REQUIRED ACTION | Every word of the listing should be reproduced without alteration.

※

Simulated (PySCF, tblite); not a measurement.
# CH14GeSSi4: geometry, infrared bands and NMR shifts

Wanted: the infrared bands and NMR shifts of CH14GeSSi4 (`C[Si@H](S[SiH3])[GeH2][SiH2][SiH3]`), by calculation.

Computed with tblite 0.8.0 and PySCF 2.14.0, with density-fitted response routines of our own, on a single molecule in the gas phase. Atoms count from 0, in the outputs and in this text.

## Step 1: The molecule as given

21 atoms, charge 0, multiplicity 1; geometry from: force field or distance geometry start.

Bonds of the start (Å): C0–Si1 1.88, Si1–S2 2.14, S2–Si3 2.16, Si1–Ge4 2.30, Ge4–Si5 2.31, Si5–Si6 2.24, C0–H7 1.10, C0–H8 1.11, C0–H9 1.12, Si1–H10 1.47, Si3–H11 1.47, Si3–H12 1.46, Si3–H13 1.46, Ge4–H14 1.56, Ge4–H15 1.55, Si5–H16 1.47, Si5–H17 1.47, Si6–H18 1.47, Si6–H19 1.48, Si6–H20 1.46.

※

YOUR SOLUTION |
Simulated (PySCF, tblite); not a measurement.
# CH14GeSSi4: geometry, infrared bands and NMR shifts

Wanted: the infrared bands and NMR shifts of CH14GeSSi4 (`C[Si@H](S[SiH3])[GeH2][SiH2][SiH3]`), by calculation.

Computed with tblite 0.8.0 and PySCF 2.14.0, with density-fitted response routines of our own, on a single molecule in the gas phase. Atoms count from 0, in the outputs and in this text.

## Step 1: The molecule as given

21 atoms, charge 0, multiplicity 1; geometry from: force field or distance geometry start.

Bonds of the start (Å): C0–Si1 1.88, Si1–S2 2.14, S2–Si3 2.16, Si1–Ge4 2.30, Ge4–Si5 2.31, Si5–Si6 2.24, C0–H7 1.10, C0–H8 1.11, C0–H9 1.12, Si1–H10 1.47, Si3–H11 1.47, Si3–H12 1.46, Si3–H13 1.46, Ge4–H14 1.56, Ge4–H15 1.55, Si5–H16 1.47, Si5–H17 1.47, Si6–H18 1.47, Si6–H19 1.48, Si6–H20 1.46.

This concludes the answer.